**RECORDS SUPPLIED**
.....

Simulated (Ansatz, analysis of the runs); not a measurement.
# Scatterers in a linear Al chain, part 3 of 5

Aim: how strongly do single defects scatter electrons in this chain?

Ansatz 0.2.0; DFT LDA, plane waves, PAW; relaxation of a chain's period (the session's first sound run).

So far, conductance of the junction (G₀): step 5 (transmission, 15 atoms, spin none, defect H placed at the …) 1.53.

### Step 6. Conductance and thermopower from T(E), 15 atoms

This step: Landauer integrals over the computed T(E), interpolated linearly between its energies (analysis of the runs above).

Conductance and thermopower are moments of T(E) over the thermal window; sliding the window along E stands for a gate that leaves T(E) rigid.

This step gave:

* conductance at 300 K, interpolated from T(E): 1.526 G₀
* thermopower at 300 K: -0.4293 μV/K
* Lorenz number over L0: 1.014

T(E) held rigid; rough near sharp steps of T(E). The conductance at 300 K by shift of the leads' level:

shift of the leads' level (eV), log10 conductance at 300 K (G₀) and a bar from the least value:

.....

**TASK ITEM**
The answer is the run of lines above from the line containing "# Scatterers in" through the line containing "T(E) held rigid;", copied exactly and alone.

**WRITTEN ANSWER**
# Scatterers in a linear Al chain, part 3 of 5

Aim: how strongly do single defects scatter electrons in this chain?

Ansatz 0.2.0; DFT LDA, plane waves, PAW; relaxation of a chain's period (the session's first sound run).

So far, conductance of the junction (G₀): step 5 (transmission, 15 atoms, spin none, defect H placed at the …) 1.53.

### Step 6. Conductance and thermopower from T(E), 15 atoms

This step: Landauer integrals over the computed T(E), interpolated linearly between its energies (analysis of the runs above).

Conductance and thermopower are moments of T(E) over the thermal window; sliding the window along E stands for a gate that leaves T(E) rigid.

This step gave:

* conductance at 300 K, interpolated from T(E): 1.526 G₀
* thermopower at 300 K: -0.4293 μV/K
* Lorenz number over L0: 1.014

T(E) held rigid; rough near sharp steps of T(E). The conductance at 300 K by shift of the leads' level:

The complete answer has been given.